━━━━━ Material supplied ━━━━━
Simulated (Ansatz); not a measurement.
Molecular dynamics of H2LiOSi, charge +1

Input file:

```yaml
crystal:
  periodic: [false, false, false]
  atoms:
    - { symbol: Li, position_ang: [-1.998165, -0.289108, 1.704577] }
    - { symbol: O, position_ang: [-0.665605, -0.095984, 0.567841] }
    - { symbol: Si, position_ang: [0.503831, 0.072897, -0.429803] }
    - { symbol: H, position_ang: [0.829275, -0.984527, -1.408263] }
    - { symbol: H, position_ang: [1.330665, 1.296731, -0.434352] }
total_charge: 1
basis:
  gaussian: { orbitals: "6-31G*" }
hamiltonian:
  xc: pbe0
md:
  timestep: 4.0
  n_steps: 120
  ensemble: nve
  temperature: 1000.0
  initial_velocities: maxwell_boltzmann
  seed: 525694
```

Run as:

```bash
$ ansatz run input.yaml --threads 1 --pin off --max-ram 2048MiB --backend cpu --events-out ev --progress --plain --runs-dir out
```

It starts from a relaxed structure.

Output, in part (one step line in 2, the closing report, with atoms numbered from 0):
━━━━━

- Brief -
Print the records above verbatim from their first line to the line containing "It starts from a relaxed structure.", both included, and stop there.

- Written answer -
Simulated (Ansatz); not a measurement.
Molecular dynamics of H2LiOSi, charge +1

Input file:

```yaml
crystal:
  periodic: [false, false, false]
  atoms:
    - { symbol: Li, position_ang: [-1.998165, -0.289108, 1.704577] }
    - { symbol: O, position_ang: [-0.665605, -0.095984, 0.567841] }
    - { symbol: Si, position_ang: [0.503831, 0.072897, -0.429803] }
    - { symbol: H, position_ang: [0.829275, -0.984527, -1.408263] }
    - { symbol: H, position_ang: [1.330665, 1.296731, -0.434352] }
total_charge: 1
basis:
  gaussian: { orbitals: "6-31G*" }
hamiltonian:
  xc: pbe0
md:
  timestep: 4.0
  n_steps: 120
  ensemble: nve
  temperature: 1000.0
  initial_velocities: maxwell_boltzmann
  seed: 525694
```

Run as:

```bash
$ ansatz run input.yaml --threads 1 --pin off --max-ram 2048MiB --backend cpu --events-out ev --progress --plain --runs-dir out
```

It starts from a relaxed structure.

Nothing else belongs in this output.